Brief:
Print the data exactly, leaving nothing out.

Information supplied:
##########
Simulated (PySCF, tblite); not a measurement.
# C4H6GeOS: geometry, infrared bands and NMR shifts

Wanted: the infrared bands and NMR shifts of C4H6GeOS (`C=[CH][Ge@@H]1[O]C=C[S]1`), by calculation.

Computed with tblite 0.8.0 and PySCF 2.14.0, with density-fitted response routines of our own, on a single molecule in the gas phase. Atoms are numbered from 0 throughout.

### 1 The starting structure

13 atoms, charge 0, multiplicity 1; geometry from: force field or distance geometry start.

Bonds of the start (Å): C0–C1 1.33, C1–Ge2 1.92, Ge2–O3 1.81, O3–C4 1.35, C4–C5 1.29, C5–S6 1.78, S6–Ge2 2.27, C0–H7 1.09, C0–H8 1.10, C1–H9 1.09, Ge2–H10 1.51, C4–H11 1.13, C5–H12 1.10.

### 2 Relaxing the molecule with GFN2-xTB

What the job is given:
##########

Exercise solution:
Simulated (PySCF, tblite); not a measurement.
# C4H6GeOS: geometry, infrared bands and NMR shifts

Wanted: the infrared bands and NMR shifts of C4H6GeOS (`C=[CH][Ge@@H]1[O]C=C[S]1`), by calculation.

Computed with tblite 0.8.0 and PySCF 2.14.0, with density-fitted response routines of our own, on a single molecule in the gas phase. Atoms are numbered from 0 throughout.

### 1 The starting structure

13 atoms, charge 0, multiplicity 1; geometry from: force field or distance geometry start.

Bonds of the start (Å): C0–C1 1.33, C1–Ge2 1.92, Ge2–O3 1.81, O3–C4 1.35, C4–C5 1.29, C5–S6 1.78, S6–Ge2 2.27, C0–H7 1.09, C0–H8 1.10, C1–H9 1.09, Ge2–H10 1.51, C4–H11 1.13, C5–H12 1.10.

### 2 Relaxing the molecule with GFN2-xTB

What the job is given:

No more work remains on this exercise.